▶ _DATA FOR ANALYSIS_
━━━━

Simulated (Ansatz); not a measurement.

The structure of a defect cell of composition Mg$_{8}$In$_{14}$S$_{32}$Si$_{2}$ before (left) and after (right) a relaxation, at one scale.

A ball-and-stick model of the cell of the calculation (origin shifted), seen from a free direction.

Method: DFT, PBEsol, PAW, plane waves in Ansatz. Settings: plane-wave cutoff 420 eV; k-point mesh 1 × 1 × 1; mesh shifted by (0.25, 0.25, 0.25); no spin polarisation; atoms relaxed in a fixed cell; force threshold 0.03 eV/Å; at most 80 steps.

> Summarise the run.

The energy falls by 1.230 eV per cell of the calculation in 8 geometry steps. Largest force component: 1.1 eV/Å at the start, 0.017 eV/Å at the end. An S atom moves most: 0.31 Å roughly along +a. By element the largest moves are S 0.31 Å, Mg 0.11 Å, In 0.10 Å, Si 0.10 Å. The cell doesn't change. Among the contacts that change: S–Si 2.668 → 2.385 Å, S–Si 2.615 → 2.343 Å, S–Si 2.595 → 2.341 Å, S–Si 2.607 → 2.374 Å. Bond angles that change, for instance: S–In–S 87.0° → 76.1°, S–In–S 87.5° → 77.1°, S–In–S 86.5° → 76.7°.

━━━━

▶ _TASK ITEM_
Return nothing but the lines from the start of the listing above through the line containing "Summarise the run.", exactly as given.

▶ _YOUR SOLUTION_
Simulated (Ansatz); not a measurement.

The structure of a defect cell of composition Mg$_{8}$In$_{14}$S$_{32}$Si$_{2}$ before (left) and after (right) a relaxation, at one scale.

A ball-and-stick model of the cell of the calculation (origin shifted), seen from a free direction.

Method: DFT, PBEsol, PAW, plane waves in Ansatz. Settings: plane-wave cutoff 420 eV; k-point mesh 1 × 1 × 1; mesh shifted by (0.25, 0.25, 0.25); no spin polarisation; atoms relaxed in a fixed cell; force threshold 0.03 eV/Å; at most 80 steps.

> Summarise the run.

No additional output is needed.